_DATA EXTRACT_
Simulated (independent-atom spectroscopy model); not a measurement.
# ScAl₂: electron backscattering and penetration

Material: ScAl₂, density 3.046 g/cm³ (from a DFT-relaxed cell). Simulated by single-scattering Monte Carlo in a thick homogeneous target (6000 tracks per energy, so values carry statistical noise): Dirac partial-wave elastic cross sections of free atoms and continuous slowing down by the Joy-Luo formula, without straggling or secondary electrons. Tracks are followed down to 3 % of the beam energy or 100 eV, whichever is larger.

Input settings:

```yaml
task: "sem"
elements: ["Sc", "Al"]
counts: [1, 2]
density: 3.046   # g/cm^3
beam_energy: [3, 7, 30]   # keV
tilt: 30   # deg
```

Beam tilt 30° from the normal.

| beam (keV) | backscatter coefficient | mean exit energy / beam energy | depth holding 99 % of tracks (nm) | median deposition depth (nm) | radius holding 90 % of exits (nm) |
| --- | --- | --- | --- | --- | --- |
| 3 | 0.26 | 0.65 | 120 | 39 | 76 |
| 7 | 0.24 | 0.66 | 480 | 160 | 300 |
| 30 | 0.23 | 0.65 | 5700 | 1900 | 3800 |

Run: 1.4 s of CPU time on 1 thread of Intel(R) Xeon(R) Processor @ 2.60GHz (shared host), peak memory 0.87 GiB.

_EXERCISE_
The data above needs retyping. Reproduce each line exactly.

_PROBLEM SOLUTION_
Simulated (independent-atom spectroscopy model); not a measurement.
# ScAl₂: electron backscattering and penetration

Material: ScAl₂, density 3.046 g/cm³ (from a DFT-relaxed cell). Simulated by single-scattering Monte Carlo in a thick homogeneous target (6000 tracks per energy, so values carry statistical noise): Dirac partial-wave elastic cross sections of free atoms and continuous slowing down by the Joy-Luo formula, without straggling or secondary electrons. Tracks are followed down to 3 % of the beam energy or 100 eV, whichever is larger.

Input settings:

```yaml
task: "sem"
elements: ["Sc", "Al"]
counts: [1, 2]
density: 3.046   # g/cm^3
beam_energy: [3, 7, 30]   # keV
tilt: 30   # deg
```

Beam tilt 30° from the normal.

| beam (keV) | backscatter coefficient | mean exit energy / beam energy | depth holding 99 % of tracks (nm) | median deposition depth (nm) | radius holding 90 % of exits (nm) |
| --- | --- | --- | --- | --- | --- |
| 3 | 0.26 | 0.65 | 120 | 39 | 76 |
| 7 | 0.24 | 0.66 | 480 | 160 | 300 |
| 30 | 0.23 | 0.65 | 5700 | 1900 | 3800 |

Run: 1.4 s of CPU time on 1 thread of Intel(R) Xeon(R) Processor @ 2.60GHz (shared host), peak memory 0.87 GiB.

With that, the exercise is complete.